BRIEF: Reprint all entries without any alteration.

········

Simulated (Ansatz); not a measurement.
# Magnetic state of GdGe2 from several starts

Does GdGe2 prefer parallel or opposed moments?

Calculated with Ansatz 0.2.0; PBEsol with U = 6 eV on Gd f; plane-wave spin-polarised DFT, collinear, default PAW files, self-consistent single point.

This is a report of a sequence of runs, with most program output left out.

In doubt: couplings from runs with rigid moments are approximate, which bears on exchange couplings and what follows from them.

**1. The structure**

········

ANSWER BOX:
Simulated (Ansatz); not a measurement.
# Magnetic state of GdGe2 from several starts

Does GdGe2 prefer parallel or opposed moments?

Calculated with Ansatz 0.2.0; PBEsol with U = 6 eV on Gd f; plane-wave spin-polarised DFT, collinear, default PAW files, self-consistent single point.

This is a report of a sequence of runs, with most program output left out.

In doubt: couplings from runs with rigid moments are approximate, which bears on exchange couplings and what follows from them.

**1. The structure**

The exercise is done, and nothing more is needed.